--------------------

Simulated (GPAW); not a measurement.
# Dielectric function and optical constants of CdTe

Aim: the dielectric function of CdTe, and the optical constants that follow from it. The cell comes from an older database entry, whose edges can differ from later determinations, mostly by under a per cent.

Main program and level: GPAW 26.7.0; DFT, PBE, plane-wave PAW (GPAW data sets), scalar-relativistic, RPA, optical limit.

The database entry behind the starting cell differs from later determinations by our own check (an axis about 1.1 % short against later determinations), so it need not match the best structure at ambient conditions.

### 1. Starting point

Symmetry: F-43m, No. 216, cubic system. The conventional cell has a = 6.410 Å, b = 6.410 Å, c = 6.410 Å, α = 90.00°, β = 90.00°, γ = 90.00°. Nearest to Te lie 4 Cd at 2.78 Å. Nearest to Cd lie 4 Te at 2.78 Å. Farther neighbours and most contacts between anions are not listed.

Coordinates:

--------------------

Activity: Repeat the whole of the data above exactly, keeping every word.

Task answer:
Simulated (GPAW); not a measurement.
# Dielectric function and optical constants of CdTe

Aim: the dielectric function of CdTe, and the optical constants that follow from it. The cell comes from an older database entry, whose edges can differ from later determinations, mostly by under a per cent.

Main program and level: GPAW 26.7.0; DFT, PBE, plane-wave PAW (GPAW data sets), scalar-relativistic, RPA, optical limit.

The database entry behind the starting cell differs from later determinations by our own check (an axis about 1.1 % short against later determinations), so it need not match the best structure at ambient conditions.

### 1. Starting point

Symmetry: F-43m, No. 216, cubic system. The conventional cell has a = 6.410 Å, b = 6.410 Å, c = 6.410 Å, α = 90.00°, β = 90.00°, γ = 90.00°. Nearest to Te lie 4 Cd at 2.78 Å. Nearest to Cd lie 4 Te at 2.78 Å. Farther neighbours and most contacts between anions are not listed.

Coordinates:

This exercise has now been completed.